• _INPUT DATA_
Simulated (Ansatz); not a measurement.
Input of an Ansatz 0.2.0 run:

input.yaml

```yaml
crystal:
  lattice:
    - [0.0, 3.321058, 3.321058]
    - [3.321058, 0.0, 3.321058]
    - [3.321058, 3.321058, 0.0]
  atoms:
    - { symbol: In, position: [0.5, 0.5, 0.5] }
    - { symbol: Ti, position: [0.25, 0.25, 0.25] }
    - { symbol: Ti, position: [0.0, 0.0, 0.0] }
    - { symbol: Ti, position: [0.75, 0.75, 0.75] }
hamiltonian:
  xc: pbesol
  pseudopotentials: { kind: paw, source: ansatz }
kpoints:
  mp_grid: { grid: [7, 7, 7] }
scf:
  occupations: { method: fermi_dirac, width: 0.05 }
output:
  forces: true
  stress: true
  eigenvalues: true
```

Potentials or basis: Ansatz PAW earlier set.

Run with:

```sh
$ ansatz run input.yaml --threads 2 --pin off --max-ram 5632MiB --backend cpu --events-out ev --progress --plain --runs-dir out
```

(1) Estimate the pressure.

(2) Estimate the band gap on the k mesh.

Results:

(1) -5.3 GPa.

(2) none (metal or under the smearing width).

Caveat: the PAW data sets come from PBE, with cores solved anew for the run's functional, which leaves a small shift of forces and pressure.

• _WORK INSTRUCTION_
Produce the lines from the top of the listing through the "(2) none (metal or under the smearing width)." line exactly as they appear, with no additional output.

• _EXERCISE RESULT_
Simulated (Ansatz); not a measurement.
Input of an Ansatz 0.2.0 run:

input.yaml

```yaml
crystal:
  lattice:
    - [0.0, 3.321058, 3.321058]
    - [3.321058, 0.0, 3.321058]
    - [3.321058, 3.321058, 0.0]
  atoms:
    - { symbol: In, position: [0.5, 0.5, 0.5] }
    - { symbol: Ti, position: [0.25, 0.25, 0.25] }
    - { symbol: Ti, position: [0.0, 0.0, 0.0] }
    - { symbol: Ti, position: [0.75, 0.75, 0.75] }
hamiltonian:
  xc: pbesol
  pseudopotentials: { kind: paw, source: ansatz }
kpoints:
  mp_grid: { grid: [7, 7, 7] }
scf:
  occupations: { method: fermi_dirac, width: 0.05 }
output:
  forces: true
  stress: true
  eigenvalues: true
```

Potentials or basis: Ansatz PAW earlier set.

Run with:

```sh
$ ansatz run input.yaml --threads 2 --pin off --max-ram 5632MiB --backend cpu --events-out ev --progress --plain --runs-dir out
```

(1) Estimate the pressure.

(2) Estimate the band gap on the k mesh.

Results:

(1) -5.3 GPa.

(2) none (metal or under the smearing width).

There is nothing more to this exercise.